Records shown:
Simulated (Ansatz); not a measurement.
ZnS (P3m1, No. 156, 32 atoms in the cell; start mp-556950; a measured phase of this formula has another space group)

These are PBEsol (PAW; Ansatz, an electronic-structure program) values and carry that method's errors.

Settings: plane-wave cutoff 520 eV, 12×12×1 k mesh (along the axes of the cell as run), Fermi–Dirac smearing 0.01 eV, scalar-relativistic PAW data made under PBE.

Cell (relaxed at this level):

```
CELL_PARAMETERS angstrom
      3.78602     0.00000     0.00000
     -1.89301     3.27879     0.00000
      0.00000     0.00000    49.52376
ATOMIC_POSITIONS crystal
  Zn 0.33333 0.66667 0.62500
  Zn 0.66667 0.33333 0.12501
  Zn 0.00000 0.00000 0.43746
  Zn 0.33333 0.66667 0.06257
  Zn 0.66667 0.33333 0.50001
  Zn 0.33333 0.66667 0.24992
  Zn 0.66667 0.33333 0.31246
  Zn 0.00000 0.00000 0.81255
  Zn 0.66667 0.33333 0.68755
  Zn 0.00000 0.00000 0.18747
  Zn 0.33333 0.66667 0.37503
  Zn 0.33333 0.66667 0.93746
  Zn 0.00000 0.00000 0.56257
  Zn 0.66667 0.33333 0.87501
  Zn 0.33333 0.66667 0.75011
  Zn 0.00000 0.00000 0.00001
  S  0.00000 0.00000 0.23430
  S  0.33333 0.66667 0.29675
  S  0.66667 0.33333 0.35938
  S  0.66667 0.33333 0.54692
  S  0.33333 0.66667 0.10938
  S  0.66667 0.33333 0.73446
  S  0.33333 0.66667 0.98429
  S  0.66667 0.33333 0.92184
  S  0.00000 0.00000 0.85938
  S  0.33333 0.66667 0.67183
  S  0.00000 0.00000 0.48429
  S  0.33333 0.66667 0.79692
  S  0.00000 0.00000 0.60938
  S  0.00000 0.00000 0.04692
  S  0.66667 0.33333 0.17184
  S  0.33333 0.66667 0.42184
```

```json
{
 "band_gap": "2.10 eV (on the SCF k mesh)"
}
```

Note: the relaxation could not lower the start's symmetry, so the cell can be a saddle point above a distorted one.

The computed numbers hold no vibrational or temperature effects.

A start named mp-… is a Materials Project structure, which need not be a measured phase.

Assigned task:
Write out the records exactly, starting at the first line and stopping after the line that contains "These are PBEsol".

Task output:
Simulated (Ansatz); not a measurement.
ZnS (P3m1, No. 156, 32 atoms in the cell; start mp-556950; a measured phase of this formula has another space group)

These are PBEsol (PAW; Ansatz, an electronic-structure program) values and carry that method's errors.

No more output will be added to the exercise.